■ **DATASET**:
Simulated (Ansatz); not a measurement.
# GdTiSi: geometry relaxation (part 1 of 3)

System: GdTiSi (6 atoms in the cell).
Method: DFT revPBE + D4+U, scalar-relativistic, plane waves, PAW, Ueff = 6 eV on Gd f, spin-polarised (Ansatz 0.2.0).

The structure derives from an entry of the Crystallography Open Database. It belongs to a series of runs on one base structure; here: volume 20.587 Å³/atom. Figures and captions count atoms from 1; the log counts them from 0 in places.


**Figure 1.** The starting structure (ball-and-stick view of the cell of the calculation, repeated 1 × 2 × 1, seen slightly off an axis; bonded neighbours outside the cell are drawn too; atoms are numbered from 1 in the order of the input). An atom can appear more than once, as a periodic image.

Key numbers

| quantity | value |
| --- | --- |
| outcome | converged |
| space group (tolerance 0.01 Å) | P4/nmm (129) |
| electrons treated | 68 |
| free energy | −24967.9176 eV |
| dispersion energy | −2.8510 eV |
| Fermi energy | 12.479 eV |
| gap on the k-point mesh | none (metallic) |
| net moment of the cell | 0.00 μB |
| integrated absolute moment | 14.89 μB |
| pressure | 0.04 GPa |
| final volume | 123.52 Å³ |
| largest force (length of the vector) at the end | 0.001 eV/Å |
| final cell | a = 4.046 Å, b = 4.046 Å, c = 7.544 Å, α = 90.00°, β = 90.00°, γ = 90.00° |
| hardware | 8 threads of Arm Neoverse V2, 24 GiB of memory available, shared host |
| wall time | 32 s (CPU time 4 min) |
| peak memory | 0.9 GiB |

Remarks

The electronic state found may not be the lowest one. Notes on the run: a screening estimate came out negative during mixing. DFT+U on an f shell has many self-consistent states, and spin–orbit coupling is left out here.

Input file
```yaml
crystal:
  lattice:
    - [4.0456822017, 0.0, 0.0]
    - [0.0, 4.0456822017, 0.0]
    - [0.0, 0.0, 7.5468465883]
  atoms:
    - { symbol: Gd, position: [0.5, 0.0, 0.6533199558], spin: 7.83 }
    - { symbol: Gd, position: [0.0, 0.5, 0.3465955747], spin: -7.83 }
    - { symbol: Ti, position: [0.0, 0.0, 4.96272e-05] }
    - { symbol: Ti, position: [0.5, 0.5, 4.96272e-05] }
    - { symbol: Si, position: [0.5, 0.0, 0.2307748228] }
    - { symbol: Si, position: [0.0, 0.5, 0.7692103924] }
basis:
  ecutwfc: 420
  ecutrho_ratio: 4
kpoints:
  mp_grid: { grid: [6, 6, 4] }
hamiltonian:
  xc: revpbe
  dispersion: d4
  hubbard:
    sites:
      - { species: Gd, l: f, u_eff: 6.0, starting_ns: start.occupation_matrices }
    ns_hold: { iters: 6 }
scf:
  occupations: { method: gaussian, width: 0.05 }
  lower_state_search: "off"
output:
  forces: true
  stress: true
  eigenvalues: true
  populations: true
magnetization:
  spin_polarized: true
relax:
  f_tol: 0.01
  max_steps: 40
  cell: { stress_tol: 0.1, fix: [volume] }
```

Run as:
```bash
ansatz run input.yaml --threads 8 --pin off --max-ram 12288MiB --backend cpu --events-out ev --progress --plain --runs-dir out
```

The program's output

■ **WORK REQUEST**:
Your reply is to repeat, unchanged, the lines above running from the one with "System: GdTiSi (6 atoms in the cell)." up to and including the one with "Method: DFT revPBE".

■ **RESULT**:
System: GdTiSi (6 atoms in the cell).
Method: DFT revPBE + D4+U, scalar-relativistic, plane waves, PAW, Ueff = 6 eV on Gd f, spin-polarised (Ansatz 0.2.0).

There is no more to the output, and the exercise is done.